Required action: All lines of the data shown below should be output exactly as they stand.

##### Data records #####
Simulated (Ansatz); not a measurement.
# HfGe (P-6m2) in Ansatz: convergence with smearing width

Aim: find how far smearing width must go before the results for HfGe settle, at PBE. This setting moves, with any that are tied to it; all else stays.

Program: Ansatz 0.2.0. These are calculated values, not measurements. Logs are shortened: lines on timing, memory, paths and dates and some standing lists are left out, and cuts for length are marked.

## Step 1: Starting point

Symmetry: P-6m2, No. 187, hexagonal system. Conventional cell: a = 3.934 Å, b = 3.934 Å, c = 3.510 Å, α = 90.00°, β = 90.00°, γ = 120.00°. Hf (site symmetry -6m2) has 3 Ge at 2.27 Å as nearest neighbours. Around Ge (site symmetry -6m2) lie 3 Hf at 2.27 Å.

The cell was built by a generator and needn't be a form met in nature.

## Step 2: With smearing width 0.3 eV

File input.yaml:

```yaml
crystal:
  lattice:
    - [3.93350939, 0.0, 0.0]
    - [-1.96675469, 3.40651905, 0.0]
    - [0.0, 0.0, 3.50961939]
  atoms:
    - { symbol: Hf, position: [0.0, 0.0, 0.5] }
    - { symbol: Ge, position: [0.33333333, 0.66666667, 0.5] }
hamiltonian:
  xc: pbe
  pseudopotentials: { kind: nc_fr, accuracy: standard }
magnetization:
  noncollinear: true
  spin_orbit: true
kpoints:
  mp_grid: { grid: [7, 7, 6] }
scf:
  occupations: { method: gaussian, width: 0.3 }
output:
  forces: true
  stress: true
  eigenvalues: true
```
#####

Task result:
Simulated (Ansatz); not a measurement.
# HfGe (P-6m2) in Ansatz: convergence with smearing width

Aim: find how far smearing width must go before the results for HfGe settle, at PBE. This setting moves, with any that are tied to it; all else stays.

Program: Ansatz 0.2.0. These are calculated values, not measurements. Logs are shortened: lines on timing, memory, paths and dates and some standing lists are left out, and cuts for length are marked.

## Step 1: Starting point

Symmetry: P-6m2, No. 187, hexagonal system. Conventional cell: a = 3.934 Å, b = 3.934 Å, c = 3.510 Å, α = 90.00°, β = 90.00°, γ = 120.00°. Hf (site symmetry -6m2) has 3 Ge at 2.27 Å as nearest neighbours. Around Ge (site symmetry -6m2) lie 3 Hf at 2.27 Å.

The cell was built by a generator and needn't be a form met in nature.

## Step 2: With smearing width 0.3 eV

File input.yaml:

```yaml
crystal:
  lattice:
    - [3.93350939, 0.0, 0.0]
    - [-1.96675469, 3.40651905, 0.0]
    - [0.0, 0.0, 3.50961939]
  atoms:
    - { symbol: Hf, position: [0.0, 0.0, 0.5] }
    - { symbol: Ge, position: [0.33333333, 0.66666667, 0.5] }
hamiltonian:
  xc: pbe
  pseudopotentials: { kind: nc_fr, accuracy: standard }
magnetization:
  noncollinear: true
  spin_orbit: true
kpoints:
  mp_grid: { grid: [7, 7, 6] }
scf:
  occupations: { method: gaussian, width: 0.3 }
output:
  forces: true
  stress: true
  eigenvalues: true
```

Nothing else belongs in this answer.